**TASK ITEM:** The required output consists solely of the lines from the top of the listing through the line containing "The starting structure**", transcribed exactly.

**DATA RECORDS:**

━━━━━━━━

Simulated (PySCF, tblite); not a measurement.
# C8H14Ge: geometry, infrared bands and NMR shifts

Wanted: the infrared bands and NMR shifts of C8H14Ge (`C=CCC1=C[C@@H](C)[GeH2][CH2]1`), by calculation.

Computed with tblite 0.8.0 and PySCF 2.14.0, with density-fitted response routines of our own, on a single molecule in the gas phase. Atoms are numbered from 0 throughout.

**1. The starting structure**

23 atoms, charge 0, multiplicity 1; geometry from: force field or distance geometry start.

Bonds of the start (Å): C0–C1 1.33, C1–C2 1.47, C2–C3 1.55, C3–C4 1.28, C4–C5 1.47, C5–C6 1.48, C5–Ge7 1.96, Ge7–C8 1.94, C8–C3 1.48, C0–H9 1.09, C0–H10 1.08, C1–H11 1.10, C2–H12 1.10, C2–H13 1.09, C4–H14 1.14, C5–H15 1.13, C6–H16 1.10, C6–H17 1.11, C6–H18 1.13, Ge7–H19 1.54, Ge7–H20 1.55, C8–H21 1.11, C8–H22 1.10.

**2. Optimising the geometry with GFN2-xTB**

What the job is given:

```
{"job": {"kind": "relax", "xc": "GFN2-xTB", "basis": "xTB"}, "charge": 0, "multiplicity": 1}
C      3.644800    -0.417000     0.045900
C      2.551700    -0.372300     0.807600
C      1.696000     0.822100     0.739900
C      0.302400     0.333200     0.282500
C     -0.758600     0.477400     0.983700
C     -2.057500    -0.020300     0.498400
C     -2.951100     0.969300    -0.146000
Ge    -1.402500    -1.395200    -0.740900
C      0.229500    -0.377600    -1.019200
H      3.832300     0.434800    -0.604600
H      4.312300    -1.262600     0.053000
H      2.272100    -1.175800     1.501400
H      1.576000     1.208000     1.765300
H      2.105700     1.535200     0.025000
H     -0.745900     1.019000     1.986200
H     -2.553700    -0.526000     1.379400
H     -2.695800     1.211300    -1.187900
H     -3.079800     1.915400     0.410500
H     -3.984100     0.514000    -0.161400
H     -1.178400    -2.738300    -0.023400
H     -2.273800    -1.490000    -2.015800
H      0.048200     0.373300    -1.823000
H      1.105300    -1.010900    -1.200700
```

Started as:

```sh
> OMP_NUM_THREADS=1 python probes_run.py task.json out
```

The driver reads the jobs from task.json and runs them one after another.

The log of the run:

━━━━━━━━

**WRITTEN RESPONSE:**
Simulated (PySCF, tblite); not a measurement.
# C8H14Ge: geometry, infrared bands and NMR shifts

Wanted: the infrared bands and NMR shifts of C8H14Ge (`C=CCC1=C[C@@H](C)[GeH2][CH2]1`), by calculation.

Computed with tblite 0.8.0 and PySCF 2.14.0, with density-fitted response routines of our own, on a single molecule in the gas phase. Atoms are numbered from 0 throughout.

**1. The starting structure**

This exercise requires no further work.